## ASSIGNMENT
Word for word, reproduce all of the entries shown below.

## INFORMATION GIVEN
BEGIN

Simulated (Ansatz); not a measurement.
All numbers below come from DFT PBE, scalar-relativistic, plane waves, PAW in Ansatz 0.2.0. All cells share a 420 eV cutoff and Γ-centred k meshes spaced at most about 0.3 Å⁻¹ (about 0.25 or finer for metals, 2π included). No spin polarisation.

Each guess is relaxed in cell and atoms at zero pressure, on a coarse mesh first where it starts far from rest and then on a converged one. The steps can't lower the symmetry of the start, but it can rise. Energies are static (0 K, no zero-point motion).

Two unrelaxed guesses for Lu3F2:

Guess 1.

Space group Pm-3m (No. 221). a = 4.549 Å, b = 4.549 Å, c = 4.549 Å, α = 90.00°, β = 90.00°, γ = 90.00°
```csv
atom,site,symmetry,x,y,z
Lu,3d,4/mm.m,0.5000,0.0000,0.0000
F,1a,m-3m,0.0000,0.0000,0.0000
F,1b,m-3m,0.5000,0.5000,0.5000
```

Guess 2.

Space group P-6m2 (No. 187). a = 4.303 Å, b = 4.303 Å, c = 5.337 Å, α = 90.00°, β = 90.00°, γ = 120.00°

END

## ANSWER AREA
Simulated (Ansatz); not a measurement.
All numbers below come from DFT PBE, scalar-relativistic, plane waves, PAW in Ansatz 0.2.0. All cells share a 420 eV cutoff and Γ-centred k meshes spaced at most about 0.3 Å⁻¹ (about 0.25 or finer for metals, 2π included). No spin polarisation.

Each guess is relaxed in cell and atoms at zero pressure, on a coarse mesh first where it starts far from rest and then on a converged one. The steps can't lower the symmetry of the start, but it can rise. Energies are static (0 K, no zero-point motion).

Two unrelaxed guesses for Lu3F2:

Guess 1.

Space group Pm-3m (No. 221). a = 4.549 Å, b = 4.549 Å, c = 4.549 Å, α = 90.00°, β = 90.00°, γ = 90.00°
```csv
atom,site,symmetry,x,y,z
Lu,3d,4/mm.m,0.5000,0.0000,0.0000
F,1a,m-3m,0.0000,0.0000,0.0000
F,1b,m-3m,0.5000,0.5000,0.5000
```

Guess 2.

Space group P-6m2 (No. 187). a = 4.303 Å, b = 4.303 Å, c = 5.337 Å, α = 90.00°, β = 90.00°, γ = 120.00°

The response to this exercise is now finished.